RECORD SET:
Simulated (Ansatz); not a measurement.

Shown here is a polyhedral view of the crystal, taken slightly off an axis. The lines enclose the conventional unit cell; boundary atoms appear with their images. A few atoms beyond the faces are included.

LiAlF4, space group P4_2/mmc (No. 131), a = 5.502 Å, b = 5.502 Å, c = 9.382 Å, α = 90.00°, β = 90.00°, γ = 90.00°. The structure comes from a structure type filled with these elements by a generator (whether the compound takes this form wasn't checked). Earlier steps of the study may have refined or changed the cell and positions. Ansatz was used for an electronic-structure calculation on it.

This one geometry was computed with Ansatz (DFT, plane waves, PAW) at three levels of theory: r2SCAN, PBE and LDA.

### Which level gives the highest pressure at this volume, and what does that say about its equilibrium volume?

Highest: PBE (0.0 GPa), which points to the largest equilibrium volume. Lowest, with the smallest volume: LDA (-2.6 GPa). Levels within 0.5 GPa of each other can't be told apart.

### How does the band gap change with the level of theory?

WORK ORDER:
Repeat exactly the lines above, starting with the first line of the records and finishing with the line holding "Highest: PBE (0.0". Add no other line.

ANSWER SECTION:
Simulated (Ansatz); not a measurement.

Shown here is a polyhedral view of the crystal, taken slightly off an axis. The lines enclose the conventional unit cell; boundary atoms appear with their images. A few atoms beyond the faces are included.

LiAlF4, space group P4_2/mmc (No. 131), a = 5.502 Å, b = 5.502 Å, c = 9.382 Å, α = 90.00°, β = 90.00°, γ = 90.00°. The structure comes from a structure type filled with these elements by a generator (whether the compound takes this form wasn't checked). Earlier steps of the study may have refined or changed the cell and positions. Ansatz was used for an electronic-structure calculation on it.

This one geometry was computed with Ansatz (DFT, plane waves, PAW) at three levels of theory: r2SCAN, PBE and LDA.

### Which level gives the highest pressure at this volume, and what does that say about its equilibrium volume?

Highest: PBE (0.0 GPa), which points to the largest equilibrium volume. Lowest, with the smallest volume: LDA (-2.6 GPa). Levels within 0.5 GPa of each other can't be told apart.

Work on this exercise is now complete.